>>>
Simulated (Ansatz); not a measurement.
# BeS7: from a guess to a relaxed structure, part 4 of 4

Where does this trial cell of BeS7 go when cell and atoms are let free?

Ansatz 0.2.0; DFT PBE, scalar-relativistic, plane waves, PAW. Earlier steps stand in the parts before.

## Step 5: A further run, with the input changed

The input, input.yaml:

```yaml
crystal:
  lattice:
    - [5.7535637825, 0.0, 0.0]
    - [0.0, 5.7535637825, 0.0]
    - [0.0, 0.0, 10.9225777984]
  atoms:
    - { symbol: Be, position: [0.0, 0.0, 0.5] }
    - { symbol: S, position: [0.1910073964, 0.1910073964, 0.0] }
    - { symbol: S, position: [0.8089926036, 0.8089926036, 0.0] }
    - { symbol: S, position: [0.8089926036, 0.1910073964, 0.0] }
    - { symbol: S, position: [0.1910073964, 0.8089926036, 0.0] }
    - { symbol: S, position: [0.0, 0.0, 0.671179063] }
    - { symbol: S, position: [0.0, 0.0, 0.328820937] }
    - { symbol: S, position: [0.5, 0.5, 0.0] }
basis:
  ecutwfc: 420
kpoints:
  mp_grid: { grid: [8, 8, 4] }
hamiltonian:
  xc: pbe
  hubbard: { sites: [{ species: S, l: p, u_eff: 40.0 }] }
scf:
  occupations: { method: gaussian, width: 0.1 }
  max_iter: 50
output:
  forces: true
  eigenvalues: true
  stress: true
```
<<<

### Exercise
When you output the entries, keep every line exactly as it appears above.

### Result
Simulated (Ansatz); not a measurement.
# BeS7: from a guess to a relaxed structure, part 4 of 4

Where does this trial cell of BeS7 go when cell and atoms are let free?

Ansatz 0.2.0; DFT PBE, scalar-relativistic, plane waves, PAW. Earlier steps stand in the parts before.

## Step 5: A further run, with the input changed

The input, input.yaml:

```yaml
crystal:
  lattice:
    - [5.7535637825, 0.0, 0.0]
    - [0.0, 5.7535637825, 0.0]
    - [0.0, 0.0, 10.9225777984]
  atoms:
    - { symbol: Be, position: [0.0, 0.0, 0.5] }
    - { symbol: S, position: [0.1910073964, 0.1910073964, 0.0] }
    - { symbol: S, position: [0.8089926036, 0.8089926036, 0.0] }
    - { symbol: S, position: [0.8089926036, 0.1910073964, 0.0] }
    - { symbol: S, position: [0.1910073964, 0.8089926036, 0.0] }
    - { symbol: S, position: [0.0, 0.0, 0.671179063] }
    - { symbol: S, position: [0.0, 0.0, 0.328820937] }
    - { symbol: S, position: [0.5, 0.5, 0.0] }
basis:
  ecutwfc: 420
kpoints:
  mp_grid: { grid: [8, 8, 4] }
hamiltonian:
  xc: pbe
  hubbard: { sites: [{ species: S, l: p, u_eff: 40.0 }] }
scf:
  occupations: { method: gaussian, width: 0.1 }
  max_iter: 50
output:
  forces: true
  eigenvalues: true
  stress: true
```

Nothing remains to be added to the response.